§ WORK REQUEST: Please copy, character for character, each line from the beginning of the listing to the line containing "Theory: DFT PBE, scalar-relativistic, plane", including both.

..............................
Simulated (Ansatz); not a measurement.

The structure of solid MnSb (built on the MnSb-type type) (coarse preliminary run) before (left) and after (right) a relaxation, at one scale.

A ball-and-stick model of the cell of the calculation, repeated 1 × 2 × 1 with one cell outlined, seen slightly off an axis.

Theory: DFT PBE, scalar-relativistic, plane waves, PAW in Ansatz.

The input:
..............................

§ WRITTEN RESPONSE:
Simulated (Ansatz); not a measurement.

The structure of solid MnSb (built on the MnSb-type type) (coarse preliminary run) before (left) and after (right) a relaxation, at one scale.

A ball-and-stick model of the cell of the calculation, repeated 1 × 2 × 1 with one cell outlined, seen slightly off an axis.

Theory: DFT PBE, scalar-relativistic, plane waves, PAW in Ansatz.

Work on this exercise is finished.